Task item: Please copy out the entries until you have copied the line that contains "600 | 420 |", beginning with the first line.

Given records:
....
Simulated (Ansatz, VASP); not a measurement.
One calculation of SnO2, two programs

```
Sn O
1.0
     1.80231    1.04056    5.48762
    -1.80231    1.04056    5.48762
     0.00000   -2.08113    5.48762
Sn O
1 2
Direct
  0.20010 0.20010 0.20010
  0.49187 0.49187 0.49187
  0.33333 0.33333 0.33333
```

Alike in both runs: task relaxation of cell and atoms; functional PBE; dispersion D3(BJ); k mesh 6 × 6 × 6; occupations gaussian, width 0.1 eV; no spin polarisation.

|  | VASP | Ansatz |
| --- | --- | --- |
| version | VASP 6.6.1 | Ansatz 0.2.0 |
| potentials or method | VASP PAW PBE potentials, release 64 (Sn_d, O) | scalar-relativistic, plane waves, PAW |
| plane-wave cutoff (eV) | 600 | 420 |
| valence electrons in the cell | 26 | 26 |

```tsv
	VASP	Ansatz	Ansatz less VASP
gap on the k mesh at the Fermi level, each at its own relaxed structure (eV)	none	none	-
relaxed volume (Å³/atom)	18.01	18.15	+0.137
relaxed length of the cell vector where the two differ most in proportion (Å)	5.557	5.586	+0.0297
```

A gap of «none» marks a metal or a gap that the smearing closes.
....

Written answer:
Simulated (Ansatz, VASP); not a measurement.
One calculation of SnO2, two programs

```
Sn O
1.0
     1.80231    1.04056    5.48762
    -1.80231    1.04056    5.48762
     0.00000   -2.08113    5.48762
Sn O
1 2
Direct
  0.20010 0.20010 0.20010
  0.49187 0.49187 0.49187
  0.33333 0.33333 0.33333
```

Alike in both runs: task relaxation of cell and atoms; functional PBE; dispersion D3(BJ); k mesh 6 × 6 × 6; occupations gaussian, width 0.1 eV; no spin polarisation.

|  | VASP | Ansatz |
| --- | --- | --- |
| version | VASP 6.6.1 | Ansatz 0.2.0 |
| potentials or method | VASP PAW PBE potentials, release 64 (Sn_d, O) | scalar-relativistic, plane waves, PAW |
| plane-wave cutoff (eV) | 600 | 420 |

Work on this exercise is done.